*** INFORMATION ***

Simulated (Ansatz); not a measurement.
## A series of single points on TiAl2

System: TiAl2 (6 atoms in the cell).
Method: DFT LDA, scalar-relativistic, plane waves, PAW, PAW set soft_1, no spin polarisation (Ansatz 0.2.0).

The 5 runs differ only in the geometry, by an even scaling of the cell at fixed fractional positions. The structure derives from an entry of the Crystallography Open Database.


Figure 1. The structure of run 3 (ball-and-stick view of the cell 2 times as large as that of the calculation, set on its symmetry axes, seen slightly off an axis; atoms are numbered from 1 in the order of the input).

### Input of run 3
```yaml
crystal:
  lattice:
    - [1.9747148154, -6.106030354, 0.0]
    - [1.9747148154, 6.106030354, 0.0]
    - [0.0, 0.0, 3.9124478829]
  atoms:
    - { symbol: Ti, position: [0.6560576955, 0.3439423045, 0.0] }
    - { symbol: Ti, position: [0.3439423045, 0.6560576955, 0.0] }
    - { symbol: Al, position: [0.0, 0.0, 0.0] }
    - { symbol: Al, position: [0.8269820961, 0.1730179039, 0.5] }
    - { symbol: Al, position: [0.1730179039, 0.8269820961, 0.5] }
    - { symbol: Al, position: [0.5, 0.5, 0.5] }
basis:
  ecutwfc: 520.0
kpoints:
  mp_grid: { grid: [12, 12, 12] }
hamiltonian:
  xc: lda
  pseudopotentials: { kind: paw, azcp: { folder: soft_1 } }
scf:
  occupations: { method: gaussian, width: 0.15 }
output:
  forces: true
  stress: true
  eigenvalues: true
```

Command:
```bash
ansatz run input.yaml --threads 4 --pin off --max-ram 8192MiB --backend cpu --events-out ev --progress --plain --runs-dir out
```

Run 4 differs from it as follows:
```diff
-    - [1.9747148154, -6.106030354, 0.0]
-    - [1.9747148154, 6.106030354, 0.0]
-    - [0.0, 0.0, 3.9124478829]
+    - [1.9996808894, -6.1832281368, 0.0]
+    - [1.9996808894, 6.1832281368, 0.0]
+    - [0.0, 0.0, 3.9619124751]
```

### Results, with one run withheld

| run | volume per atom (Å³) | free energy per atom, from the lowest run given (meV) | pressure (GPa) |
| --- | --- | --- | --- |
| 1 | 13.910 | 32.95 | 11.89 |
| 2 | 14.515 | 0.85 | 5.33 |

*** End of INFORMATION ***

■ BRIEF: Your answer must be the lines above from the one containing "System: TiAl2 (6 atoms in the cell)." to the one containing "### Results, with one run withheld", both included, restated word for word.

■ EXERCISE OUTPUT:
System: TiAl2 (6 atoms in the cell).
Method: DFT LDA, scalar-relativistic, plane waves, PAW, PAW set soft_1, no spin polarisation (Ansatz 0.2.0).

The 5 runs differ only in the geometry, by an even scaling of the cell at fixed fractional positions. The structure derives from an entry of the Crystallography Open Database.


Figure 1. The structure of run 3 (ball-and-stick view of the cell 2 times as large as that of the calculation, set on its symmetry axes, seen slightly off an axis; atoms are numbered from 1 in the order of the input).

### Input of run 3
```yaml
crystal:
  lattice:
    - [1.9747148154, -6.106030354, 0.0]
    - [1.9747148154, 6.106030354, 0.0]
    - [0.0, 0.0, 3.9124478829]
  atoms:
    - { symbol: Ti, position: [0.6560576955, 0.3439423045, 0.0] }
    - { symbol: Ti, position: [0.3439423045, 0.6560576955, 0.0] }
    - { symbol: Al, position: [0.0, 0.0, 0.0] }
    - { symbol: Al, position: [0.8269820961, 0.1730179039, 0.5] }
    - { symbol: Al, position: [0.1730179039, 0.8269820961, 0.5] }
    - { symbol: Al, position: [0.5, 0.5, 0.5] }
basis:
  ecutwfc: 520.0
kpoints:
  mp_grid: { grid: [12, 12, 12] }
hamiltonian:
  xc: lda
  pseudopotentials: { kind: paw, azcp: { folder: soft_1 } }
scf:
  occupations: { method: gaussian, width: 0.15 }
output:
  forces: true
  stress: true
  eigenvalues: true
```

Command:
```bash
ansatz run input.yaml --threads 4 --pin off --max-ram 8192MiB --backend cpu --events-out ev --progress --plain --runs-dir out
```

Run 4 differs from it as follows:
```diff
-    - [1.9747148154, -6.106030354, 0.0]
-    - [1.9747148154, 6.106030354, 0.0]
-    - [0.0, 0.0, 3.9124478829]
+    - [1.9996808894, -6.1832281368, 0.0]
+    - [1.9996808894, 6.1832281368, 0.0]
+    - [0.0, 0.0, 3.9619124751]
```

### Results, with one run withheld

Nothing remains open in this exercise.